--------------------------------
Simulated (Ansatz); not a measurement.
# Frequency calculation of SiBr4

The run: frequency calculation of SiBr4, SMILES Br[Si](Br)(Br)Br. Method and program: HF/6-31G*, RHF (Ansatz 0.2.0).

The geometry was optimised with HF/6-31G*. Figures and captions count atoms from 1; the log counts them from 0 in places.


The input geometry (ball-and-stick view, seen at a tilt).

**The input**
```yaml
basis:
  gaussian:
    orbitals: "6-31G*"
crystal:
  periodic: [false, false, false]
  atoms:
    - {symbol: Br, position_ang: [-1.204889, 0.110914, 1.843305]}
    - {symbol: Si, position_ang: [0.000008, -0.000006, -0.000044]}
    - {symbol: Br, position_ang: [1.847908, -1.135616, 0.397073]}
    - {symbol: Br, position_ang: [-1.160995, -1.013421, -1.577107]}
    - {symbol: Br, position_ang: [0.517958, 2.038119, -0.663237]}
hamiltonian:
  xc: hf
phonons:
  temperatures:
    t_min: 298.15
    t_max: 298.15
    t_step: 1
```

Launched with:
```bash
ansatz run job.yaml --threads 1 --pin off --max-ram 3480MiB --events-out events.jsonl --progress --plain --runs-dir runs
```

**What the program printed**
--------------------------------

*Task item*: Please retype the top of the data exactly, down to and including the line that holds "The run: frequency", and nothing further.

*Worked solution*:
Simulated (Ansatz); not a measurement.
# Frequency calculation of SiBr4

The run: frequency calculation of SiBr4, SMILES Br[Si](Br)(Br)Br. Method and program: HF/6-31G*, RHF (Ansatz 0.2.0).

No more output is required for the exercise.